........

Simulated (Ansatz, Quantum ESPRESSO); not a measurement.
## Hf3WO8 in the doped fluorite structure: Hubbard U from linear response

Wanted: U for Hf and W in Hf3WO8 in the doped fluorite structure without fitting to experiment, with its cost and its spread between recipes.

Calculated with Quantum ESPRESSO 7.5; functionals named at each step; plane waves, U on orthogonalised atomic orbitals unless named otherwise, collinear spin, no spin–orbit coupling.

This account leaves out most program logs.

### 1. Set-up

........

→ **Requirement**: Write out every record again, exactly as it was written.

→ **Your solution**:
Simulated (Ansatz, Quantum ESPRESSO); not a measurement.
## Hf3WO8 in the doped fluorite structure: Hubbard U from linear response

Wanted: U for Hf and W in Hf3WO8 in the doped fluorite structure without fitting to experiment, with its cost and its spread between recipes.

Calculated with Quantum ESPRESSO 7.5; functionals named at each step; plane waves, U on orthogonalised atomic orbitals unless named otherwise, collinear spin, no spin–orbit coupling.

This account leaves out most program logs.

### 1. Set-up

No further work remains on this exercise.